=== Data provided ===
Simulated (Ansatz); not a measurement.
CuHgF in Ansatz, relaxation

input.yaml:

=== Work item ===
Write out every line from the records above, word for word.

=== Expected answer ===
Simulated (Ansatz); not a measurement.
CuHgF in Ansatz, relaxation

input.yaml:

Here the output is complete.